_WORK ITEM_
After finding the line containing "These are results" below, please output that line and each following one through the line containing "Computed valence pseudo-density", exactly as written.

GIVEN DATA Block Start

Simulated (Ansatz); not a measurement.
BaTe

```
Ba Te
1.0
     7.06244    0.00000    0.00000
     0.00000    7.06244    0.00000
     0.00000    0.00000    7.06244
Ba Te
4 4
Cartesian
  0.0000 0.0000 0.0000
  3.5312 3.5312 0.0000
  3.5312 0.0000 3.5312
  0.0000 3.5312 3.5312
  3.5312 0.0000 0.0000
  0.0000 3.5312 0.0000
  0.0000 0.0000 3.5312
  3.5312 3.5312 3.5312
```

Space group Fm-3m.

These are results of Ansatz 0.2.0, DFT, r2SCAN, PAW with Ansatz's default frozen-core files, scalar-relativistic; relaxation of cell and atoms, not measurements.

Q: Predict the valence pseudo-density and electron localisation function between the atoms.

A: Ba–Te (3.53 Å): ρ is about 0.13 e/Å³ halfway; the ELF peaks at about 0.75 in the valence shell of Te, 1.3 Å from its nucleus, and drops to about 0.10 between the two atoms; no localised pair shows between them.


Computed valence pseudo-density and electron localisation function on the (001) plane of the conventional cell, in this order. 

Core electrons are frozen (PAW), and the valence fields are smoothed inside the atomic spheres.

GIVEN DATA Block End

_EXERCISE RESPONSE_
These are results of Ansatz 0.2.0, DFT, r2SCAN, PAW with Ansatz's default frozen-core files, scalar-relativistic; relaxation of cell and atoms, not measurements.

Q: Predict the valence pseudo-density and electron localisation function between the atoms.

A: Ba–Te (3.53 Å): ρ is about 0.13 e/Å³ halfway; the ELF peaks at about 0.75 in the valence shell of Te, 1.3 Å from its nucleus, and drops to about 0.10 between the two atoms; no localised pair shows between them.


Computed valence pseudo-density and electron localisation function on the (001) plane of the conventional cell, in this order. 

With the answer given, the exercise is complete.